• **REQUIREMENT**
Please repeat the records exactly from their first line, finishing at the line containing "Potentials or basis: GPAW" and including it.

=======

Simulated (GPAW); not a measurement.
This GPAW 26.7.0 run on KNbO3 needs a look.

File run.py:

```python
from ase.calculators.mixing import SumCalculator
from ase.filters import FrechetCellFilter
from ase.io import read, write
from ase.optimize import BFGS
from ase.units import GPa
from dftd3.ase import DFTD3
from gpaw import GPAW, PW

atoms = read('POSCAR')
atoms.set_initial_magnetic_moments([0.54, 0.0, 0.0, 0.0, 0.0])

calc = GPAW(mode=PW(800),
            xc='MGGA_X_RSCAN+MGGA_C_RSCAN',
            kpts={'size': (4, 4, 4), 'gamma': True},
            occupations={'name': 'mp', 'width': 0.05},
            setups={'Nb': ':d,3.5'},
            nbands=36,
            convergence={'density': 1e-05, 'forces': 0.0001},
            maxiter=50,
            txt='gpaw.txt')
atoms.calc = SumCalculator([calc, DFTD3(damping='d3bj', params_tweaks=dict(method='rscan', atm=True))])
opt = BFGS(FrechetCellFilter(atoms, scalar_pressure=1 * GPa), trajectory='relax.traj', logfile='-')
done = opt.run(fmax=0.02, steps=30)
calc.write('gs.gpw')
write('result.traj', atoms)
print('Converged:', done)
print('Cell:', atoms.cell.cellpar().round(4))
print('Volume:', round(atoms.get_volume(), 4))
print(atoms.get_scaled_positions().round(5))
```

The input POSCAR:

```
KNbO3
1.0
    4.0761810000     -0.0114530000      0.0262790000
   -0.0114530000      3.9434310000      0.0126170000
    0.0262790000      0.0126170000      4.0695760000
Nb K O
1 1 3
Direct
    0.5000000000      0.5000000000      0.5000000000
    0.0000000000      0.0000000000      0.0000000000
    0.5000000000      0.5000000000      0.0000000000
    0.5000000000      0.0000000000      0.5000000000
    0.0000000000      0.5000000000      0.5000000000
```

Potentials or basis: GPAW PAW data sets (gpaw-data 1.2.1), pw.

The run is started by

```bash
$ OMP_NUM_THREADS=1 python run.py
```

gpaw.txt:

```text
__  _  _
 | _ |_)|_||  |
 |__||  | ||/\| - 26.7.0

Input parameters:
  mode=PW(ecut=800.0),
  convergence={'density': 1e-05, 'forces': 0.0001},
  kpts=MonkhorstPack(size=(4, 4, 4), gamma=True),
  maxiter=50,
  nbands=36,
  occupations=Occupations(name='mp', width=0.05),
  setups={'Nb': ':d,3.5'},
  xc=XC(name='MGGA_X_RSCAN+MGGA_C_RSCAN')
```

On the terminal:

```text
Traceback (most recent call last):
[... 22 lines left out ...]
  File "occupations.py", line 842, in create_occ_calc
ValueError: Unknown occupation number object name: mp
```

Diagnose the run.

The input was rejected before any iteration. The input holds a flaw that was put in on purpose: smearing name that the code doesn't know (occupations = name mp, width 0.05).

=======

• **RESULT**
Simulated (GPAW); not a measurement.
This GPAW 26.7.0 run on KNbO3 needs a look.

File run.py:

```python
from ase.calculators.mixing import SumCalculator
from ase.filters import FrechetCellFilter
from ase.io import read, write
from ase.optimize import BFGS
from ase.units import GPa
from dftd3.ase import DFTD3
from gpaw import GPAW, PW

atoms = read('POSCAR')
atoms.set_initial_magnetic_moments([0.54, 0.0, 0.0, 0.0, 0.0])

calc = GPAW(mode=PW(800),
            xc='MGGA_X_RSCAN+MGGA_C_RSCAN',
            kpts={'size': (4, 4, 4), 'gamma': True},
            occupations={'name': 'mp', 'width': 0.05},
            setups={'Nb': ':d,3.5'},
            nbands=36,
            convergence={'density': 1e-05, 'forces': 0.0001},
            maxiter=50,
            txt='gpaw.txt')
atoms.calc = SumCalculator([calc, DFTD3(damping='d3bj', params_tweaks=dict(method='rscan', atm=True))])
opt = BFGS(FrechetCellFilter(atoms, scalar_pressure=1 * GPa), trajectory='relax.traj', logfile='-')
done = opt.run(fmax=0.02, steps=30)
calc.write('gs.gpw')
write('result.traj', atoms)
print('Converged:', done)
print('Cell:', atoms.cell.cellpar().round(4))
print('Volume:', round(atoms.get_volume(), 4))
print(atoms.get_scaled_positions().round(5))
```

The input POSCAR:

```
KNbO3
1.0
    4.0761810000     -0.0114530000      0.0262790000
   -0.0114530000      3.9434310000      0.0126170000
    0.0262790000      0.0126170000      4.0695760000
Nb K O
1 1 3
Direct
    0.5000000000      0.5000000000      0.5000000000
    0.0000000000      0.0000000000      0.0000000000
    0.5000000000      0.5000000000      0.0000000000
    0.5000000000      0.0000000000      0.5000000000
    0.0000000000      0.5000000000      0.5000000000
```

Potentials or basis: GPAW PAW data sets (gpaw-data 1.2.1), pw.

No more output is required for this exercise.